*** INFORMATION SHOWN

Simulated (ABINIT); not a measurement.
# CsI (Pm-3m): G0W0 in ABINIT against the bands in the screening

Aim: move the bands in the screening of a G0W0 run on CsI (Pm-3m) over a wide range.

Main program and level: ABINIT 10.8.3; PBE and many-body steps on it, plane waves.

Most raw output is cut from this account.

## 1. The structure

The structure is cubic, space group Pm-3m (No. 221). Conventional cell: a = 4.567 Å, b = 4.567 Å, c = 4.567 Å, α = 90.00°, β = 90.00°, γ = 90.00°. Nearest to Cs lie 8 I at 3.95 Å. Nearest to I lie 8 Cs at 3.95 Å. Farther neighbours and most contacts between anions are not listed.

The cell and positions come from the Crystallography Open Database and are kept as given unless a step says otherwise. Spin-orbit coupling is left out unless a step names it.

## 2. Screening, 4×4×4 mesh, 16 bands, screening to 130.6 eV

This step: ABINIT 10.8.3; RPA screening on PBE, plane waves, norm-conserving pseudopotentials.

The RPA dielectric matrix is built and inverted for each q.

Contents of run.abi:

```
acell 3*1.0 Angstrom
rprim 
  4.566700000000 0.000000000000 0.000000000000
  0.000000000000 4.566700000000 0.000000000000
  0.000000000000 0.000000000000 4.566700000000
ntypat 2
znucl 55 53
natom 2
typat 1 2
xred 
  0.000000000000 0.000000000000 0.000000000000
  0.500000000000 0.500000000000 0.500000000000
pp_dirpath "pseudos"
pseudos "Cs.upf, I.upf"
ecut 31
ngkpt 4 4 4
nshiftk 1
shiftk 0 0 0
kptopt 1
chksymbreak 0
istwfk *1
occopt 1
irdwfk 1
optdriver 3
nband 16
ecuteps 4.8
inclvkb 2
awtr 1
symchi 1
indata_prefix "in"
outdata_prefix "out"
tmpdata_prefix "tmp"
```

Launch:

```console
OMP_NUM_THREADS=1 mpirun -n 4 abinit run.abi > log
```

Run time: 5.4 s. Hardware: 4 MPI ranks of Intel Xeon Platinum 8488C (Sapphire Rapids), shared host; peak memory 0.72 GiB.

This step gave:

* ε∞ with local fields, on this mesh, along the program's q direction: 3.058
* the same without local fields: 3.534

******

• **WORK REQUEST**: Lines from the top of the entries above to the line that contains "Aim: move the" should be set down exactly, please, with both ends kept and nothing added.

• **EXERCISE OUTPUT**:
Simulated (ABINIT); not a measurement.
# CsI (Pm-3m): G0W0 in ABINIT against the bands in the screening

Aim: move the bands in the screening of a G0W0 run on CsI (Pm-3m) over a wide range.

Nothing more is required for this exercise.